Start of INFORMATION GIVEN
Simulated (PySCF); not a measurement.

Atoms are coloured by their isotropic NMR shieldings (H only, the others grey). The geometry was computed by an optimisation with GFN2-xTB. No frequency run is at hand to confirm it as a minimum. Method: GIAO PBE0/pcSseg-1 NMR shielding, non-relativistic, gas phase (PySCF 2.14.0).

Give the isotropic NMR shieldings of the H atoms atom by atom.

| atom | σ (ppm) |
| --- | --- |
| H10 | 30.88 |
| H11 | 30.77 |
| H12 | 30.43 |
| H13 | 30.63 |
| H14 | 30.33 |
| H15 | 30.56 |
End of INFORMATION GIVEN

### ASSIGNMENT
Without altering a single word, write out the whole listing.

### EXERCISE RESULT
Simulated (PySCF); not a measurement.

Atoms are coloured by their isotropic NMR shieldings (H only, the others grey). The geometry was computed by an optimisation with GFN2-xTB. No frequency run is at hand to confirm it as a minimum. Method: GIAO PBE0/pcSseg-1 NMR shielding, non-relativistic, gas phase (PySCF 2.14.0).

Give the isotropic NMR shieldings of the H atoms atom by atom.

| atom | σ (ppm) |
| --- | --- |
| H10 | 30.88 |
| H11 | 30.77 |
| H12 | 30.43 |
| H13 | 30.63 |
| H14 | 30.33 |
| H15 | 30.56 |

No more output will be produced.